(Exercise) Return all of the lines below exactly as they are.

(Source information)
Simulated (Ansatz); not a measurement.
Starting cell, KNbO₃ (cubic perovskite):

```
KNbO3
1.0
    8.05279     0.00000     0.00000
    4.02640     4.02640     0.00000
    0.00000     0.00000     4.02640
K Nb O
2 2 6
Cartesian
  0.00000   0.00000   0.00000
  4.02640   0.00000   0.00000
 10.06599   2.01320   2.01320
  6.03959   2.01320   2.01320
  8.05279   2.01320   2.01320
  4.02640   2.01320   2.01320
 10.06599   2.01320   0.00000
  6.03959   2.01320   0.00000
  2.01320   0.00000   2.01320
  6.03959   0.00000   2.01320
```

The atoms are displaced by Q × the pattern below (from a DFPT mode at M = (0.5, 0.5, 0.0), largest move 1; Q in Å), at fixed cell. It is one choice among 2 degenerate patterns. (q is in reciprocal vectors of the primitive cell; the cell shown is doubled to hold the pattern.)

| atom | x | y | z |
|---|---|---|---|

(Worked solution)
Simulated (Ansatz); not a measurement.
Starting cell, KNbO₃ (cubic perovskite):

```
KNbO3
1.0
    8.05279     0.00000     0.00000
    4.02640     4.02640     0.00000
    0.00000     0.00000     4.02640
K Nb O
2 2 6
Cartesian
  0.00000   0.00000   0.00000
  4.02640   0.00000   0.00000
 10.06599   2.01320   2.01320
  6.03959   2.01320   2.01320
  8.05279   2.01320   2.01320
  4.02640   2.01320   2.01320
 10.06599   2.01320   0.00000
  6.03959   2.01320   0.00000
  2.01320   0.00000   2.01320
  6.03959   0.00000   2.01320
```

The atoms are displaced by Q × the pattern below (from a DFPT mode at M = (0.5, 0.5, 0.0), largest move 1; Q in Å), at fixed cell. It is one choice among 2 degenerate patterns. (q is in reciprocal vectors of the primitive cell; the cell shown is doubled to hold the pattern.)

| atom | x | y | z |
|---|---|---|---|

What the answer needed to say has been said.